Would you reproduce all of the entries below, character for character?

== SOURCE INFORMATION ==

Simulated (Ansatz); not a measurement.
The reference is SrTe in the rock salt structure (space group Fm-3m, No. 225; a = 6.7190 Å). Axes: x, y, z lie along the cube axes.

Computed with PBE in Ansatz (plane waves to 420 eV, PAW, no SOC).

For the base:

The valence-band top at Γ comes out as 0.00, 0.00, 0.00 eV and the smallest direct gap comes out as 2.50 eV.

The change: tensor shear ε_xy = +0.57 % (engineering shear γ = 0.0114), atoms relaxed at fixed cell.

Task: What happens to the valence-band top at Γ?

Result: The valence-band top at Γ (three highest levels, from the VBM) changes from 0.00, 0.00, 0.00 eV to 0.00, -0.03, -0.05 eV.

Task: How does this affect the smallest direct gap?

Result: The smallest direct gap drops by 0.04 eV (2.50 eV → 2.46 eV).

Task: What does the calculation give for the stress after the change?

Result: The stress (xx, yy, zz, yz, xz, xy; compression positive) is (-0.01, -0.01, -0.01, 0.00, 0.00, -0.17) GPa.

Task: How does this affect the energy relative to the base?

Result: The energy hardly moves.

===

> _ANSWER SPACE_
Simulated (Ansatz); not a measurement.
The reference is SrTe in the rock salt structure (space group Fm-3m, No. 225; a = 6.7190 Å). Axes: x, y, z lie along the cube axes.

Computed with PBE in Ansatz (plane waves to 420 eV, PAW, no SOC).

For the base:

The valence-band top at Γ comes out as 0.00, 0.00, 0.00 eV and the smallest direct gap comes out as 2.50 eV.

The change: tensor shear ε_xy = +0.57 % (engineering shear γ = 0.0114), atoms relaxed at fixed cell.

Task: What happens to the valence-band top at Γ?

Result: The valence-band top at Γ (three highest levels, from the VBM) changes from 0.00, 0.00, 0.00 eV to 0.00, -0.03, -0.05 eV.

Task: How does this affect the smallest direct gap?

Result: The smallest direct gap drops by 0.04 eV (2.50 eV → 2.46 eV).

Task: What does the calculation give for the stress after the change?

Result: The stress (xx, yy, zz, yz, xz, xy; compression positive) is (-0.01, -0.01, -0.01, 0.00, 0.00, -0.17) GPa.

Task: How does this affect the energy relative to the base?

Result: The energy hardly moves.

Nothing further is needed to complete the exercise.